____________________
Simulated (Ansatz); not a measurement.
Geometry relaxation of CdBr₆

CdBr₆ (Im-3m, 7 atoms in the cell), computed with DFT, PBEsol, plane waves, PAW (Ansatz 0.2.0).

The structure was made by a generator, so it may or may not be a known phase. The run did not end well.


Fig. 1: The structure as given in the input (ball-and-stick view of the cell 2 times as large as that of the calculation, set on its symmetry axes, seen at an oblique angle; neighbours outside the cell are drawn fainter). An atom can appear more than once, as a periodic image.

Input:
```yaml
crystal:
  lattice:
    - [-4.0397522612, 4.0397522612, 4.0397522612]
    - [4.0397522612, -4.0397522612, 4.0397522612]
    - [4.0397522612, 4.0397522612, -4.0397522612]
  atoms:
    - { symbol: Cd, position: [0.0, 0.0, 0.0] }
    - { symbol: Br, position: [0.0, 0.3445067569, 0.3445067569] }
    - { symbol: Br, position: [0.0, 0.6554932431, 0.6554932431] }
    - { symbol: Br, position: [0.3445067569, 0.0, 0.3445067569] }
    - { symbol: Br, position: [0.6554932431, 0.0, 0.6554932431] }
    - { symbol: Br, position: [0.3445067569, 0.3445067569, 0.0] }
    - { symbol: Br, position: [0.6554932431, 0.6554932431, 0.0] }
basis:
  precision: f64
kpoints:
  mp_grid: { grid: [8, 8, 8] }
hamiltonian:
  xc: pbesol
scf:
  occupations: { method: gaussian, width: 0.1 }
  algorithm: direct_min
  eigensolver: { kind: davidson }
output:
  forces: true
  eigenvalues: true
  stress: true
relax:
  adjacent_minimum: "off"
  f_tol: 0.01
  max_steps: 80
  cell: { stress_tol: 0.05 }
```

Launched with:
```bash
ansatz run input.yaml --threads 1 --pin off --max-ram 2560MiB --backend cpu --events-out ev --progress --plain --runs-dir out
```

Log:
____________________

■ **WORK ITEM**
Start at the first line of the data above. Stop after the line containing "The structure was", reproducing each line exactly and adding nothing.

■ **REPLY**
Simulated (Ansatz); not a measurement.
Geometry relaxation of CdBr₆

CdBr₆ (Im-3m, 7 atoms in the cell), computed with DFT, PBEsol, plane waves, PAW (Ansatz 0.2.0).

The structure was made by a generator, so it may or may not be a known phase. The run did not end well.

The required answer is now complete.